**Supplied data**.
┄┄┄┄┄┄┄┄┄┄

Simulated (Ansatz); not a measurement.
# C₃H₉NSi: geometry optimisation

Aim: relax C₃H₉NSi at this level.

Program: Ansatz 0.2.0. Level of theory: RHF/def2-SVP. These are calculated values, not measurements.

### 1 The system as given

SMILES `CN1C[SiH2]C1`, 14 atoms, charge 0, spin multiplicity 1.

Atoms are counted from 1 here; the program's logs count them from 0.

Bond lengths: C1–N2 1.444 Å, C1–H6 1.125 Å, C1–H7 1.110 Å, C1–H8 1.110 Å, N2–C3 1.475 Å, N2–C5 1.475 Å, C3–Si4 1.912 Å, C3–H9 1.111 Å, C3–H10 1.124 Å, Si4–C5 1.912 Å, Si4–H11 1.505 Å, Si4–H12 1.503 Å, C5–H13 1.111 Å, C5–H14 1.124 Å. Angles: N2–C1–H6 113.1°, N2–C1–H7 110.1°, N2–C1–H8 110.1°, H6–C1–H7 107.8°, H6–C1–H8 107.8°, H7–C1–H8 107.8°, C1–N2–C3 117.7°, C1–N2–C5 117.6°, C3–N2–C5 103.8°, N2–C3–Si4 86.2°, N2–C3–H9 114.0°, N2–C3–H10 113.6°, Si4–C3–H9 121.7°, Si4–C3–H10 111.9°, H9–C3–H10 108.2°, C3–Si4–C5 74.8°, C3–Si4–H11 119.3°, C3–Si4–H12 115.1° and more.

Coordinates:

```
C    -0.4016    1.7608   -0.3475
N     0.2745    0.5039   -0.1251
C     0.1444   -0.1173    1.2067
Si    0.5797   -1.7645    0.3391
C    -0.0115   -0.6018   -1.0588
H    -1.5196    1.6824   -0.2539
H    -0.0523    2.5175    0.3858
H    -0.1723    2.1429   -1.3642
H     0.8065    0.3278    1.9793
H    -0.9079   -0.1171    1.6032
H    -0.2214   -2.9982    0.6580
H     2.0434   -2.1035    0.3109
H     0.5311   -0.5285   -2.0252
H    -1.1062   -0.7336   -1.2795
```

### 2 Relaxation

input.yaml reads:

┄┄┄┄┄┄┄┄┄┄

**Required action**.
The required output is the entries from their opening line through the line holding "spin multiplicity 1.", repeated exactly, with both end lines kept.

**Written reply**.
Simulated (Ansatz); not a measurement.
# C₃H₉NSi: geometry optimisation

Aim: relax C₃H₉NSi at this level.

Program: Ansatz 0.2.0. Level of theory: RHF/def2-SVP. These are calculated values, not measurements.

### 1 The system as given

SMILES `CN1C[SiH2]C1`, 14 atoms, charge 0, spin multiplicity 1.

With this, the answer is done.